###

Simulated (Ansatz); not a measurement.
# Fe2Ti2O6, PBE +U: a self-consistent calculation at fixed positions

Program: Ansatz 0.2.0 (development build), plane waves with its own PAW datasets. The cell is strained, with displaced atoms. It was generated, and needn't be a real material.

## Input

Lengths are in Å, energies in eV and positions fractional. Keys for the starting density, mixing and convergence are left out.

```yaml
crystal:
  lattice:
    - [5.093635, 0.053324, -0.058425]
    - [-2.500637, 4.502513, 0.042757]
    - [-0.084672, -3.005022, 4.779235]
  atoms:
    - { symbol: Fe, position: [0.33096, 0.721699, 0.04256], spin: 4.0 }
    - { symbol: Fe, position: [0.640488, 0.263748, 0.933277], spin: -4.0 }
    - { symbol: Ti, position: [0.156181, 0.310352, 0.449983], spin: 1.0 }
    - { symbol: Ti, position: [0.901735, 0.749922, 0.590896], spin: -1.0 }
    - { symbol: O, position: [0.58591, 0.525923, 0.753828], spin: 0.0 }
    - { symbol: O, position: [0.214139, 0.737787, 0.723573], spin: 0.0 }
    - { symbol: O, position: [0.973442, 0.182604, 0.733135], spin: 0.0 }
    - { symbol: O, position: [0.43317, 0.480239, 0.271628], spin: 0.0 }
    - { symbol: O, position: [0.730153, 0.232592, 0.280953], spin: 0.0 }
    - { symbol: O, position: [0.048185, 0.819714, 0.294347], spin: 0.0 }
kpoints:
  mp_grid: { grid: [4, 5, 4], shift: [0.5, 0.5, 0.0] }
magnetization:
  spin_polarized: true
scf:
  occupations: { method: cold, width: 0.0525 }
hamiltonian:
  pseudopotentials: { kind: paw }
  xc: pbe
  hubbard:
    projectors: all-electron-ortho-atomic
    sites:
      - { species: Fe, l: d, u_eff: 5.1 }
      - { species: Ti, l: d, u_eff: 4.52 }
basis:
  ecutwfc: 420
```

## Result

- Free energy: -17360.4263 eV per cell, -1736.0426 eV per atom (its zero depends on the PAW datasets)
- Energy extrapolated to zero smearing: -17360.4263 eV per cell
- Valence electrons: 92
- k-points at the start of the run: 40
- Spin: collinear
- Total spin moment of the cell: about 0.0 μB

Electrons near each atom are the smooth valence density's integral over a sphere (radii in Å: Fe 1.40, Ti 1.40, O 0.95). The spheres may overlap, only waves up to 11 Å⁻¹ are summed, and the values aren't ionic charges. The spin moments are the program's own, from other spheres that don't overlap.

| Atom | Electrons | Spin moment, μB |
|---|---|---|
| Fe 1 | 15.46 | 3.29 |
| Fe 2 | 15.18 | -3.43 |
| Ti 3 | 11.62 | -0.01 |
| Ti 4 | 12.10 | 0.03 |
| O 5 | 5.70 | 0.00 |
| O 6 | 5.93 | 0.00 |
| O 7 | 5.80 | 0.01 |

###

Work request:
Beginning with the line above that contains "- Valence electrons: 92", copy each line exactly up to and including the line that contains "- Total spin moment of the cell: about 0.0 μB", and go no further.

Response:
- Valence electrons: 92
- k-points at the start of the run: 40
- Spin: collinear
- Total spin moment of the cell: about 0.0 μB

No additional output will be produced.